# # #

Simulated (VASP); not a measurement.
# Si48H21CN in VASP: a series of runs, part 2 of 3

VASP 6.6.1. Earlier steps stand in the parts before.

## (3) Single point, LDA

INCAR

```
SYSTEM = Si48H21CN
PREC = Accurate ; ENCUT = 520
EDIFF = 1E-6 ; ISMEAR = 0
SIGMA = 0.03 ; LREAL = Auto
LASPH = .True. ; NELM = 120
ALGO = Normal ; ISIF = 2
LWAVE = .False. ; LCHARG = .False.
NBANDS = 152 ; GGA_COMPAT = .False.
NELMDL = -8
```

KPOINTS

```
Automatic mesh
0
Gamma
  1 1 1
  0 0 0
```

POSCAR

# # #

Copy out every record again, letter for letter.

## [Exercise output]
Simulated (VASP); not a measurement.
# Si48H21CN in VASP: a series of runs, part 2 of 3

VASP 6.6.1. Earlier steps stand in the parts before.

## (3) Single point, LDA

INCAR

```
SYSTEM = Si48H21CN
PREC = Accurate ; ENCUT = 520
EDIFF = 1E-6 ; ISMEAR = 0
SIGMA = 0.03 ; LREAL = Auto
LASPH = .True. ; NELM = 120
ALGO = Normal ; ISIF = 2
LWAVE = .False. ; LCHARG = .False.
NBANDS = 152 ; GGA_COMPAT = .False.
NELMDL = -8
```

KPOINTS

```
Automatic mesh
0
Gamma
  1 1 1
  0 0 0
```

POSCAR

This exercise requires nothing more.